Type out all the records once more, exactly.

++++++++
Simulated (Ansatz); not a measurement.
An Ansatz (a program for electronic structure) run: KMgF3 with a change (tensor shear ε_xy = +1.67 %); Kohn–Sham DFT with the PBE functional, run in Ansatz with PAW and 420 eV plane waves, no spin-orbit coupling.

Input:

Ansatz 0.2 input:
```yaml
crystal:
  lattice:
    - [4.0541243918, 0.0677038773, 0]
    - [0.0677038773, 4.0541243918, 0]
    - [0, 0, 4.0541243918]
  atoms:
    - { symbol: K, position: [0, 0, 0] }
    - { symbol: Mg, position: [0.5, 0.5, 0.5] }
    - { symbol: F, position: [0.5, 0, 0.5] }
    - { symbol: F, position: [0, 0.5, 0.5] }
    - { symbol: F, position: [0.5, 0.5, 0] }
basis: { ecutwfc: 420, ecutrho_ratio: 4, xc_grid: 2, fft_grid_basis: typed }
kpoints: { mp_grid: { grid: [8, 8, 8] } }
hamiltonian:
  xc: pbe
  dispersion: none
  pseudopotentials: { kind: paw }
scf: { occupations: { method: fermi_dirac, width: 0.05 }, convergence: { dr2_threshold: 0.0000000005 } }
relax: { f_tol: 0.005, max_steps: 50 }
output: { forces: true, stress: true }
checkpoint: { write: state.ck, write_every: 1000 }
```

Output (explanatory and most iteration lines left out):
++++++++

> [TASK OUTPUT]:
Simulated (Ansatz); not a measurement.
An Ansatz (a program for electronic structure) run: KMgF3 with a change (tensor shear ε_xy = +1.67 %); Kohn–Sham DFT with the PBE functional, run in Ansatz with PAW and 420 eV plane waves, no spin-orbit coupling.

Input:

Ansatz 0.2 input:
```yaml
crystal:
  lattice:
    - [4.0541243918, 0.0677038773, 0]
    - [0.0677038773, 4.0541243918, 0]
    - [0, 0, 4.0541243918]
  atoms:
    - { symbol: K, position: [0, 0, 0] }
    - { symbol: Mg, position: [0.5, 0.5, 0.5] }
    - { symbol: F, position: [0.5, 0, 0.5] }
    - { symbol: F, position: [0, 0.5, 0.5] }
    - { symbol: F, position: [0.5, 0.5, 0] }
basis: { ecutwfc: 420, ecutrho_ratio: 4, xc_grid: 2, fft_grid_basis: typed }
kpoints: { mp_grid: { grid: [8, 8, 8] } }
hamiltonian:
  xc: pbe
  dispersion: none
  pseudopotentials: { kind: paw }
scf: { occupations: { method: fermi_dirac, width: 0.05 }, convergence: { dr2_threshold: 0.0000000005 } }
relax: { f_tol: 0.005, max_steps: 50 }
output: { forces: true, stress: true }
checkpoint: { write: state.ck, write_every: 1000 }
```

Output (explanatory and most iteration lines left out):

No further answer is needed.